※

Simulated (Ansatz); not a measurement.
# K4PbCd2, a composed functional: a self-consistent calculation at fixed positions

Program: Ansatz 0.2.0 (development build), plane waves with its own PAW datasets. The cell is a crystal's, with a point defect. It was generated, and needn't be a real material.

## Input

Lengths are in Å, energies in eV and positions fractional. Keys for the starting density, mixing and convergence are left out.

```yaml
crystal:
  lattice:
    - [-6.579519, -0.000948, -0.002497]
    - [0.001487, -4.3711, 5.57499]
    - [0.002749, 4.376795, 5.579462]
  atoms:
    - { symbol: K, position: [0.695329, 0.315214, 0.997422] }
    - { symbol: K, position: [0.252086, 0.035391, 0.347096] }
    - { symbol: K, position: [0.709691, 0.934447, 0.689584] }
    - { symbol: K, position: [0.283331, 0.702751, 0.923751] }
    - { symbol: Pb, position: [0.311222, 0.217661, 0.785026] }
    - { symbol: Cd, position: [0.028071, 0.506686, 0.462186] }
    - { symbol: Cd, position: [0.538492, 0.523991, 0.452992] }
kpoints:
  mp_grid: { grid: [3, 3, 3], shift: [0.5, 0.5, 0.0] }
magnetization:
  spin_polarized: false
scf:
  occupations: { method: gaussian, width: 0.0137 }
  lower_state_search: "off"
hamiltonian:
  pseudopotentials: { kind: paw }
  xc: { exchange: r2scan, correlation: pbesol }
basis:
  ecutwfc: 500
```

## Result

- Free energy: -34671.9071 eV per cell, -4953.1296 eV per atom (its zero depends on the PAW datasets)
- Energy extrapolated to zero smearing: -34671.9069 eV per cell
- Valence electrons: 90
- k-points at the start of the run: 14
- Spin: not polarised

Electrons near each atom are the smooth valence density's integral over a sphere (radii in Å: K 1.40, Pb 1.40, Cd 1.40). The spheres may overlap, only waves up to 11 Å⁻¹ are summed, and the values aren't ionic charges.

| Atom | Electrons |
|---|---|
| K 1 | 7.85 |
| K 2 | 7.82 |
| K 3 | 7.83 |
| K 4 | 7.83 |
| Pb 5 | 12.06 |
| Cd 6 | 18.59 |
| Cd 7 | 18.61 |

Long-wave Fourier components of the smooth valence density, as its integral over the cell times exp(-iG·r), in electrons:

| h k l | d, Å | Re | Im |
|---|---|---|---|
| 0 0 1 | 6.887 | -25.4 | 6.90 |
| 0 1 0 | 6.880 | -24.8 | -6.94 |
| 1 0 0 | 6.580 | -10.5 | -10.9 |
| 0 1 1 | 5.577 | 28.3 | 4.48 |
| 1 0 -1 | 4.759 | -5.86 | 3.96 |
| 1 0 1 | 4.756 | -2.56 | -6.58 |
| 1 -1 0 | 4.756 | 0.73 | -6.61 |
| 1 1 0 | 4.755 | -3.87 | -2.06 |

※

> **TASK ITEM**
From the entries above, write out only the lines starting at the line that holds "- Energy extrapolated" and ending at the line that holds "0.73 | -6.61 |", keeping both and matching them exactly.

> **SOLUTION**
- Energy extrapolated to zero smearing: -34671.9069 eV per cell
- Valence electrons: 90
- k-points at the start of the run: 14
- Spin: not polarised

Electrons near each atom are the smooth valence density's integral over a sphere (radii in Å: K 1.40, Pb 1.40, Cd 1.40). The spheres may overlap, only waves up to 11 Å⁻¹ are summed, and the values aren't ionic charges.

| Atom | Electrons |
|---|---|
| K 1 | 7.85 |
| K 2 | 7.82 |
| K 3 | 7.83 |
| K 4 | 7.83 |
| Pb 5 | 12.06 |
| Cd 6 | 18.59 |
| Cd 7 | 18.61 |

Long-wave Fourier components of the smooth valence density, as its integral over the cell times exp(-iG·r), in electrons:

| h k l | d, Å | Re | Im |
|---|---|---|---|
| 0 0 1 | 6.887 | -25.4 | 6.90 |
| 0 1 0 | 6.880 | -24.8 | -6.94 |
| 1 0 0 | 6.580 | -10.5 | -10.9 |
| 0 1 1 | 5.577 | 28.3 | 4.48 |
| 1 0 -1 | 4.759 | -5.86 | 3.96 |
| 1 0 1 | 4.756 | -2.56 | -6.58 |
| 1 -1 0 | 4.756 | 0.73 | -6.61 |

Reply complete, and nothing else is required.